SUPPLIED MATERIAL:
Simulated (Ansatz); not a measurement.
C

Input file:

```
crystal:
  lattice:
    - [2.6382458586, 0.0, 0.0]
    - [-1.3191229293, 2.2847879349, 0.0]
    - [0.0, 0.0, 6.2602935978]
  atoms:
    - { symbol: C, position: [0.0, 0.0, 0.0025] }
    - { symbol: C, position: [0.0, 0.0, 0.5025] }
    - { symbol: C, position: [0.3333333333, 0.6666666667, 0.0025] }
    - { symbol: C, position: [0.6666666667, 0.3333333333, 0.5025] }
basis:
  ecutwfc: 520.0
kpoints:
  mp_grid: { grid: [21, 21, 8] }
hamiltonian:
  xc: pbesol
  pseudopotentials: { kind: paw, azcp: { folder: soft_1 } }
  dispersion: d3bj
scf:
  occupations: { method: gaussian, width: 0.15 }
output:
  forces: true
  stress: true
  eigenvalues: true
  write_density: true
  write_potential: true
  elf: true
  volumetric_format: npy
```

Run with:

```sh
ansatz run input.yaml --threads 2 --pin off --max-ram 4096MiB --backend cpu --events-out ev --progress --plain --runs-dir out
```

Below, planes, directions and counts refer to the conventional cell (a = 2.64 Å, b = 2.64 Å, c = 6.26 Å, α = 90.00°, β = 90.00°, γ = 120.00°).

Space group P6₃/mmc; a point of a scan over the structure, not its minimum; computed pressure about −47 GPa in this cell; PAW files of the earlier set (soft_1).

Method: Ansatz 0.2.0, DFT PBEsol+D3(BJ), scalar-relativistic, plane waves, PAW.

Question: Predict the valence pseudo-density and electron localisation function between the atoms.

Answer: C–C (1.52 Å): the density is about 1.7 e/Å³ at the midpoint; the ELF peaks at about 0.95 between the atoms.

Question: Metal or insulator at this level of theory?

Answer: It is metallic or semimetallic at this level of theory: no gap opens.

WORK REQUEST: All lines from the opening of the material through the line that contains "Question: Metal or" are to be printed exactly, with no others.

EXERCISE SOLUTION:
Simulated (Ansatz); not a measurement.
C

Input file:

```
crystal:
  lattice:
    - [2.6382458586, 0.0, 0.0]
    - [-1.3191229293, 2.2847879349, 0.0]
    - [0.0, 0.0, 6.2602935978]
  atoms:
    - { symbol: C, position: [0.0, 0.0, 0.0025] }
    - { symbol: C, position: [0.0, 0.0, 0.5025] }
    - { symbol: C, position: [0.3333333333, 0.6666666667, 0.0025] }
    - { symbol: C, position: [0.6666666667, 0.3333333333, 0.5025] }
basis:
  ecutwfc: 520.0
kpoints:
  mp_grid: { grid: [21, 21, 8] }
hamiltonian:
  xc: pbesol
  pseudopotentials: { kind: paw, azcp: { folder: soft_1 } }
  dispersion: d3bj
scf:
  occupations: { method: gaussian, width: 0.15 }
output:
  forces: true
  stress: true
  eigenvalues: true
  write_density: true
  write_potential: true
  elf: true
  volumetric_format: npy
```

Run with:

```sh
ansatz run input.yaml --threads 2 --pin off --max-ram 4096MiB --backend cpu --events-out ev --progress --plain --runs-dir out
```

Below, planes, directions and counts refer to the conventional cell (a = 2.64 Å, b = 2.64 Å, c = 6.26 Å, α = 90.00°, β = 90.00°, γ = 120.00°).

Space group P6₃/mmc; a point of a scan over the structure, not its minimum; computed pressure about −47 GPa in this cell; PAW files of the earlier set (soft_1).

Method: Ansatz 0.2.0, DFT PBEsol+D3(BJ), scalar-relativistic, plane waves, PAW.

Question: Predict the valence pseudo-density and electron localisation function between the atoms.

Answer: C–C (1.52 Å): the density is about 1.7 e/Å³ at the midpoint; the ELF peaks at about 0.95 between the atoms.

Question: Metal or insulator at this level of theory?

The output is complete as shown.